Each record below must be returned exactly, with no line left out.

> [Information supplied]:
* * * * * * * * *
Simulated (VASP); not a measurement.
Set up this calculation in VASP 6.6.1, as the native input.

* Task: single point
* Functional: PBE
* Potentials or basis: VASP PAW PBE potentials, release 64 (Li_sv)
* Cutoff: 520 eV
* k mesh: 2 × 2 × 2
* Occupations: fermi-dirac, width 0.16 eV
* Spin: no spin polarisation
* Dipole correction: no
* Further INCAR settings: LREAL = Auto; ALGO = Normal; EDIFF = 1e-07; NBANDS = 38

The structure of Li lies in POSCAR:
* * * * * * * * *

> [Response area]:
Simulated (VASP); not a measurement.
Set up this calculation in VASP 6.6.1, as the native input.

* Task: single point
* Functional: PBE
* Potentials or basis: VASP PAW PBE potentials, release 64 (Li_sv)
* Cutoff: 520 eV
* k mesh: 2 × 2 × 2
* Occupations: fermi-dirac, width 0.16 eV
* Spin: no spin polarisation
* Dipole correction: no
* Further INCAR settings: LREAL = Auto; ALGO = Normal; EDIFF = 1e-07; NBANDS = 38

The structure of Li lies in POSCAR:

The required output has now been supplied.